Would you retype every line below without changing anything?

Dataset content ::
↓

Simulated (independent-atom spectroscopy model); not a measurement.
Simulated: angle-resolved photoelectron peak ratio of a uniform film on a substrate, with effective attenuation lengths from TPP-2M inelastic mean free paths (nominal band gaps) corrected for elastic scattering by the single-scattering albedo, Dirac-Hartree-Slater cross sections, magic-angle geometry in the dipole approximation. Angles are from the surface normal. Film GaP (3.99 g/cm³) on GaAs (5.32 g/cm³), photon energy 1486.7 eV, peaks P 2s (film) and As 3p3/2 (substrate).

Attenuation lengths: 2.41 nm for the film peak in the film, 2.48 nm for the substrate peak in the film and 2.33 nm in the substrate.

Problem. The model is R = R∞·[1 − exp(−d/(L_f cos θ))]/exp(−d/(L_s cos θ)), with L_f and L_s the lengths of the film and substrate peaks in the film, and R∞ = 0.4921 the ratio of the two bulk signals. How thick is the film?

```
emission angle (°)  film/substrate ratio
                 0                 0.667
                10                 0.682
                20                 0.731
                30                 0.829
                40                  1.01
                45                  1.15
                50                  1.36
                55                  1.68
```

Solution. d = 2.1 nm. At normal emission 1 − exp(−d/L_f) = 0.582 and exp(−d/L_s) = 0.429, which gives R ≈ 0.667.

↑

Exercise answer ::
Simulated (independent-atom spectroscopy model); not a measurement.
Simulated: angle-resolved photoelectron peak ratio of a uniform film on a substrate, with effective attenuation lengths from TPP-2M inelastic mean free paths (nominal band gaps) corrected for elastic scattering by the single-scattering albedo, Dirac-Hartree-Slater cross sections, magic-angle geometry in the dipole approximation. Angles are from the surface normal. Film GaP (3.99 g/cm³) on GaAs (5.32 g/cm³), photon energy 1486.7 eV, peaks P 2s (film) and As 3p3/2 (substrate).

Attenuation lengths: 2.41 nm for the film peak in the film, 2.48 nm for the substrate peak in the film and 2.33 nm in the substrate.

Problem. The model is R = R∞·[1 − exp(−d/(L_f cos θ))]/exp(−d/(L_s cos θ)), with L_f and L_s the lengths of the film and substrate peaks in the film, and R∞ = 0.4921 the ratio of the two bulk signals. How thick is the film?

```
emission angle (°)  film/substrate ratio
                 0                 0.667
                10                 0.682
                20                 0.731
                30                 0.829
                40                  1.01
                45                  1.15
                50                  1.36
                55                  1.68
```

Solution. d = 2.1 nm. At normal emission 1 − exp(−d/L_f) = 0.582 and exp(−d/L_s) = 0.429, which gives R ≈ 0.667.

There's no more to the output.